Your answer must be a word-for-word copy of the data.

─── Entries supplied
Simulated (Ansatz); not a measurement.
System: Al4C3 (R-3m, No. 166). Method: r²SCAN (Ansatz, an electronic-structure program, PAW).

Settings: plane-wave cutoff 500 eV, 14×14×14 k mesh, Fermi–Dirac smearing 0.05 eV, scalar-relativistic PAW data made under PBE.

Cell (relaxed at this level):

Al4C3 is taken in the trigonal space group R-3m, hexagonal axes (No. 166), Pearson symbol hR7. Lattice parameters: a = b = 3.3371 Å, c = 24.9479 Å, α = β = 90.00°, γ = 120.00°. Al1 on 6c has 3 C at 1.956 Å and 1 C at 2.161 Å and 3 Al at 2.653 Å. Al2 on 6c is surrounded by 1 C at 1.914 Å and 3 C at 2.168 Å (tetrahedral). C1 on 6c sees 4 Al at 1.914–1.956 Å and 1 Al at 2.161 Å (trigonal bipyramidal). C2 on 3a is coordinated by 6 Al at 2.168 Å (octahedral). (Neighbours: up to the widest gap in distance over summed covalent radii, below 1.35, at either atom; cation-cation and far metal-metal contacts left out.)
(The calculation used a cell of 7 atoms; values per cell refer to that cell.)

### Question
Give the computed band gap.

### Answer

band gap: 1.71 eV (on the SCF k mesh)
──────

Task output:
Simulated (Ansatz); not a measurement.
System: Al4C3 (R-3m, No. 166). Method: r²SCAN (Ansatz, an electronic-structure program, PAW).

Settings: plane-wave cutoff 500 eV, 14×14×14 k mesh, Fermi–Dirac smearing 0.05 eV, scalar-relativistic PAW data made under PBE.

Cell (relaxed at this level):

Al4C3 is taken in the trigonal space group R-3m, hexagonal axes (No. 166), Pearson symbol hR7. Lattice parameters: a = b = 3.3371 Å, c = 24.9479 Å, α = β = 90.00°, γ = 120.00°. Al1 on 6c has 3 C at 1.956 Å and 1 C at 2.161 Å and 3 Al at 2.653 Å. Al2 on 6c is surrounded by 1 C at 1.914 Å and 3 C at 2.168 Å (tetrahedral). C1 on 6c sees 4 Al at 1.914–1.956 Å and 1 Al at 2.161 Å (trigonal bipyramidal). C2 on 3a is coordinated by 6 Al at 2.168 Å (octahedral). (Neighbours: up to the widest gap in distance over summed covalent radii, below 1.35, at either atom; cation-cation and far metal-metal contacts left out.)
(The calculation used a cell of 7 atoms; values per cell refer to that cell.)

### Question
Give the computed band gap.

### Answer

band gap: 1.71 eV (on the SCF k mesh)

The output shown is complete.